+ + + + + + +

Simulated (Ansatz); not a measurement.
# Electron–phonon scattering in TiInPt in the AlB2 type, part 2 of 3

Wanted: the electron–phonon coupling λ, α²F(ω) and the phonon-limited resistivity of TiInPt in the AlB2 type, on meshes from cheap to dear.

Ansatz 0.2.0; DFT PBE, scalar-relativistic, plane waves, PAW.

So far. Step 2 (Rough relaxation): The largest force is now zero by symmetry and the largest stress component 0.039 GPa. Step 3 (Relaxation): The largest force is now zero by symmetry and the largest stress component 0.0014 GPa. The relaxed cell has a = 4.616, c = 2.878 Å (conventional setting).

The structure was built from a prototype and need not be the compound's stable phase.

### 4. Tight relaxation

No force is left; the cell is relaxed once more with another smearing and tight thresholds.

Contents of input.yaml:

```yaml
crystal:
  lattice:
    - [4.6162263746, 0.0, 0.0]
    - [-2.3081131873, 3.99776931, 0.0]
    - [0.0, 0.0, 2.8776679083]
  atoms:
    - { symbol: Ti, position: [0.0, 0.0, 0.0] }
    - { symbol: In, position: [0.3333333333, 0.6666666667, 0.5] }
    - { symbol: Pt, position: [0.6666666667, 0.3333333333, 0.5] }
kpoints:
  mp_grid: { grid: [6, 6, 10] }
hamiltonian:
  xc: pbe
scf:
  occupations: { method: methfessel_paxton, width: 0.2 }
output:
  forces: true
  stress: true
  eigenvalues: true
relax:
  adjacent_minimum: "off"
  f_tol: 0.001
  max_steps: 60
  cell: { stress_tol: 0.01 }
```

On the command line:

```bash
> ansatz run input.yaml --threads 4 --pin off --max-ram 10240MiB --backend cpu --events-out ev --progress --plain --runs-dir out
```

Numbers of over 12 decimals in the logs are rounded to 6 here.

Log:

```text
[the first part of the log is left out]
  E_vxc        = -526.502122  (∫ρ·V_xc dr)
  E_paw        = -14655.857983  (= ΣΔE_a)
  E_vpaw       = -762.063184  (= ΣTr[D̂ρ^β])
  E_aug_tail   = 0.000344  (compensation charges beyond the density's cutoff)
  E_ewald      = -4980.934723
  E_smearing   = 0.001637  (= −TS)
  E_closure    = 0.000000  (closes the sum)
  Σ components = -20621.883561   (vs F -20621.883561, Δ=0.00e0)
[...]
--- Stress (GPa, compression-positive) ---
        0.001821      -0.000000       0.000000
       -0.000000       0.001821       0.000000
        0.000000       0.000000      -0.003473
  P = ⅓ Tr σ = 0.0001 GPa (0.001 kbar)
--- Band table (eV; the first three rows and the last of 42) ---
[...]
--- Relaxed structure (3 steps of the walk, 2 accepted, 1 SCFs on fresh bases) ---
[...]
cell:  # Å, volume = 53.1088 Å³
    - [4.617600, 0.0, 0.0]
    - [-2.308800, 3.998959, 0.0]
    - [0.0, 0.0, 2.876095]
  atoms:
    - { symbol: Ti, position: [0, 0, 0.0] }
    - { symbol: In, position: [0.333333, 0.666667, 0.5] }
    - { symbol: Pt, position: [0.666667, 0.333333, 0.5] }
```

+ + + + + + +

What you write must be the entries restated word for word, from the opening line through the one holding "Wanted: the electron–phonon", with nothing else.

» SOLUTION
Simulated (Ansatz); not a measurement.
# Electron–phonon scattering in TiInPt in the AlB2 type, part 2 of 3

Wanted: the electron–phonon coupling λ, α²F(ω) and the phonon-limited resistivity of TiInPt in the AlB2 type, on meshes from cheap to dear.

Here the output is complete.